- [Work order] Every record that follows must be given again exactly.

Segment Open

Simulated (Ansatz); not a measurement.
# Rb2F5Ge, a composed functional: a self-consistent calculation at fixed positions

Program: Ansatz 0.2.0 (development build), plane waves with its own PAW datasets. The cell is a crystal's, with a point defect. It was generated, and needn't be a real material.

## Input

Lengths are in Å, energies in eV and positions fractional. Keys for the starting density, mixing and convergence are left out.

Segment Closed

- [Task result]
Simulated (Ansatz); not a measurement.
# Rb2F5Ge, a composed functional: a self-consistent calculation at fixed positions

Program: Ansatz 0.2.0 (development build), plane waves with its own PAW datasets. The cell is a crystal's, with a point defect. It was generated, and needn't be a real material.

## Input

Lengths are in Å, energies in eV and positions fractional. Keys for the starting density, mixing and convergence are left out.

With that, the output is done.